[RECORD EXCERPTS Boundary: Start]

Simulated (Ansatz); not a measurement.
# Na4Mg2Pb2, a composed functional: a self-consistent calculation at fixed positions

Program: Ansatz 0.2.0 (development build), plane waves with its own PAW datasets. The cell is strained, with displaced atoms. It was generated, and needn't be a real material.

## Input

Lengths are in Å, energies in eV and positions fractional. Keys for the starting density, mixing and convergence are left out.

[RECORD EXCERPTS Boundary: End]

WORK REQUEST: Transcription of the entire listing, word for word, is required.

TASK SOLUTION:
Simulated (Ansatz); not a measurement.
# Na4Mg2Pb2, a composed functional: a self-consistent calculation at fixed positions

Program: Ansatz 0.2.0 (development build), plane waves with its own PAW datasets. The cell is strained, with displaced atoms. It was generated, and needn't be a real material.

## Input

Lengths are in Å, energies in eV and positions fractional. Keys for the starting density, mixing and convergence are left out.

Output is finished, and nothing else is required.